#### Brief
Every entry below must be copied exactly, with nothing left out.

________

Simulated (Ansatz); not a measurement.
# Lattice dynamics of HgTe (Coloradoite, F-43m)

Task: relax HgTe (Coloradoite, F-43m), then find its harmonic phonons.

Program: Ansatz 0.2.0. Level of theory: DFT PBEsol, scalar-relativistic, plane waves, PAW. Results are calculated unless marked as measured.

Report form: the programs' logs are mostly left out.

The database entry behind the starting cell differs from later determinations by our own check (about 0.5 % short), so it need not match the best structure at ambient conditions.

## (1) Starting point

________

#### Written response
Simulated (Ansatz); not a measurement.
# Lattice dynamics of HgTe (Coloradoite, F-43m)

Task: relax HgTe (Coloradoite, F-43m), then find its harmonic phonons.

Program: Ansatz 0.2.0. Level of theory: DFT PBEsol, scalar-relativistic, plane waves, PAW. Results are calculated unless marked as measured.

Report form: the programs' logs are mostly left out.

The database entry behind the starting cell differs from later determinations by our own check (about 0.5 % short), so it need not match the best structure at ambient conditions.

## (1) Starting point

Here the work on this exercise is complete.